WORK ORDER – Set down a word-for-word copy of the data below, limited to the lines from the first through the line with "PNH4 has 6 atoms, charge".

---- EXCERPTED DATA
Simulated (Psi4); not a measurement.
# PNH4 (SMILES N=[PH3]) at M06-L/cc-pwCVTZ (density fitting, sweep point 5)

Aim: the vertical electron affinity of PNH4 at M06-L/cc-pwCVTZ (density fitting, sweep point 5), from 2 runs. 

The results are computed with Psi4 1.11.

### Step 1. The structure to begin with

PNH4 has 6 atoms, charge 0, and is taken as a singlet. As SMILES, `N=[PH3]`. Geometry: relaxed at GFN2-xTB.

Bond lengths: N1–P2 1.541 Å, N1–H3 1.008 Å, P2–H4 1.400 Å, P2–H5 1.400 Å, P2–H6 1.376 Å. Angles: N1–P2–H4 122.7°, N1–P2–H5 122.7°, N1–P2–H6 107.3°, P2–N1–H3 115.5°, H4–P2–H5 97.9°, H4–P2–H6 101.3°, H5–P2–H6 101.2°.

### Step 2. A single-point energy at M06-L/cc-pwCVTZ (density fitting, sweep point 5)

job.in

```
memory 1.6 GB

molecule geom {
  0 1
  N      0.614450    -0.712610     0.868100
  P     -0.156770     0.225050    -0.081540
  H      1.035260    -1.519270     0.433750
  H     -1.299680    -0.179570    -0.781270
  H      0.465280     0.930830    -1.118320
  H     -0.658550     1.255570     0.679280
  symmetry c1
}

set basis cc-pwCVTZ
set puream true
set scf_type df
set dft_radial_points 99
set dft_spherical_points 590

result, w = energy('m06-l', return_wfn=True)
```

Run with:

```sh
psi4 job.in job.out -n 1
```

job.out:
--------

RESULT –
Simulated (Psi4); not a measurement.
# PNH4 (SMILES N=[PH3]) at M06-L/cc-pwCVTZ (density fitting, sweep point 5)

Aim: the vertical electron affinity of PNH4 at M06-L/cc-pwCVTZ (density fitting, sweep point 5), from 2 runs. 

The results are computed with Psi4 1.11.

### Step 1. The structure to begin with

PNH4 has 6 atoms, charge 0, and is taken as a singlet. As SMILES, `N=[PH3]`. Geometry: relaxed at GFN2-xTB.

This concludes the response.